◇ ◇ ◇ ◇

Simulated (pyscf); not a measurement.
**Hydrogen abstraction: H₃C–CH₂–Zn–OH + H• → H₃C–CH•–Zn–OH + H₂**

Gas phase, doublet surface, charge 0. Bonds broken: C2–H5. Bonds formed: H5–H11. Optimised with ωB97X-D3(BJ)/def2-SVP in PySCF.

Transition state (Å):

◇ ◇ ◇ ◇

> Requirement
Whatever the material above holds, copy it over exactly, line by line.

> Your solution
Simulated (pyscf); not a measurement.
**Hydrogen abstraction: H₃C–CH₂–Zn–OH + H• → H₃C–CH•–Zn–OH + H₂**

Gas phase, doublet surface, charge 0. Bonds broken: C2–H5. Bonds formed: H5–H11. Optimised with ωB97X-D3(BJ)/def2-SVP in PySCF.

Transition state (Å):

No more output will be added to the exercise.